WORK ITEM –
Exactly as they appear, restate the lines of the material, from the first through the one containing "With the program's".

**********

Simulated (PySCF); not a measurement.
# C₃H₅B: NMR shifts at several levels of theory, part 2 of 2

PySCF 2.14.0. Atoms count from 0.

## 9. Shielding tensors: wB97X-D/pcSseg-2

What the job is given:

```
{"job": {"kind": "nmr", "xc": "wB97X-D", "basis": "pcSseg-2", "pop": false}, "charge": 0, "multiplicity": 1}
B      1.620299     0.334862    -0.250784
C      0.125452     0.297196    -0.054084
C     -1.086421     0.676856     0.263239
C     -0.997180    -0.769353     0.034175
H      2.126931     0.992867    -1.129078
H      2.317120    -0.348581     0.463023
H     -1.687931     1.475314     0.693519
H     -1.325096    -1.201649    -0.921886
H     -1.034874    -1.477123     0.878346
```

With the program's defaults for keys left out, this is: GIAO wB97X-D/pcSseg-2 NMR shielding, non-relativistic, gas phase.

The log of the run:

**********

TASK RESULT –
Simulated (PySCF); not a measurement.
# C₃H₅B: NMR shifts at several levels of theory, part 2 of 2

PySCF 2.14.0. Atoms count from 0.

## 9. Shielding tensors: wB97X-D/pcSseg-2

What the job is given:

```
{"job": {"kind": "nmr", "xc": "wB97X-D", "basis": "pcSseg-2", "pop": false}, "charge": 0, "multiplicity": 1}
B      1.620299     0.334862    -0.250784
C      0.125452     0.297196    -0.054084
C     -1.086421     0.676856     0.263239
C     -0.997180    -0.769353     0.034175
H      2.126931     0.992867    -1.129078
H      2.317120    -0.348581     0.463023
H     -1.687931     1.475314     0.693519
H     -1.325096    -1.201649    -0.921886
H     -1.034874    -1.477123     0.878346
```

With the program's defaults for keys left out, this is: GIAO wB97X-D/pcSseg-2 NMR shielding, non-relativistic, gas phase.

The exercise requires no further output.